Action item: Lines to return, exactly: from the line with "BaZrO3 (cubic perovskite, Pm-3m, 15.208" to the line with "Predict the withheld" in the entries below, both included.

- Opening Delimiter -

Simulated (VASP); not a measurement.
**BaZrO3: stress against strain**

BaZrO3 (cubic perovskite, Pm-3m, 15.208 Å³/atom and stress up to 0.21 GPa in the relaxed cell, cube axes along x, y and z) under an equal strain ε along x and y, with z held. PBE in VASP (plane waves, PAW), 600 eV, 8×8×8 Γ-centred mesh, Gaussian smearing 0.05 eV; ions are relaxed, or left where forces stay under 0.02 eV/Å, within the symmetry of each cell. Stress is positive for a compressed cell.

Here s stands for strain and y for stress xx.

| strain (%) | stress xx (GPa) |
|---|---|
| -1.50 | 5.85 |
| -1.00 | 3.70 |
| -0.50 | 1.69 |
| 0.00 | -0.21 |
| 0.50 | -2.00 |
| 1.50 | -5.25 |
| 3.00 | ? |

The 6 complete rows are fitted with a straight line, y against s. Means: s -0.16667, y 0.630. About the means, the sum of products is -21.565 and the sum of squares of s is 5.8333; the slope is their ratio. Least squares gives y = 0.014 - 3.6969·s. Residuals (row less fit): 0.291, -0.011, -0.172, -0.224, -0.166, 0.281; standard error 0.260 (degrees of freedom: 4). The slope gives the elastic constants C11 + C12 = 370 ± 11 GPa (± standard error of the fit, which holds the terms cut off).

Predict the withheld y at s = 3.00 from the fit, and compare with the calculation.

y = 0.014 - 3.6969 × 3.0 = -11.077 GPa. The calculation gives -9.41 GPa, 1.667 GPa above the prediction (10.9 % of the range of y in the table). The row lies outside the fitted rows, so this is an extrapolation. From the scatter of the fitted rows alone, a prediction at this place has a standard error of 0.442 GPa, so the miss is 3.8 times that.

- Closing Delimiter -

Exercise result:
BaZrO3 (cubic perovskite, Pm-3m, 15.208 Å³/atom and stress up to 0.21 GPa in the relaxed cell, cube axes along x, y and z) under an equal strain ε along x and y, with z held. PBE in VASP (plane waves, PAW), 600 eV, 8×8×8 Γ-centred mesh, Gaussian smearing 0.05 eV; ions are relaxed, or left where forces stay under 0.02 eV/Å, within the symmetry of each cell. Stress is positive for a compressed cell.

Here s stands for strain and y for stress xx.

| strain (%) | stress xx (GPa) |
|---|---|
| -1.50 | 5.85 |
| -1.00 | 3.70 |
| -0.50 | 1.69 |
| 0.00 | -0.21 |
| 0.50 | -2.00 |
| 1.50 | -5.25 |
| 3.00 | ? |

The 6 complete rows are fitted with a straight line, y against s. Means: s -0.16667, y 0.630. About the means, the sum of products is -21.565 and the sum of squares of s is 5.8333; the slope is their ratio. Least squares gives y = 0.014 - 3.6969·s. Residuals (row less fit): 0.291, -0.011, -0.172, -0.224, -0.166, 0.281; standard error 0.260 (degrees of freedom: 4). The slope gives the elastic constants C11 + C12 = 370 ± 11 GPa (± standard error of the fit, which holds the terms cut off).

Predict the withheld y at s = 3.00 from the fit, and compare with the calculation.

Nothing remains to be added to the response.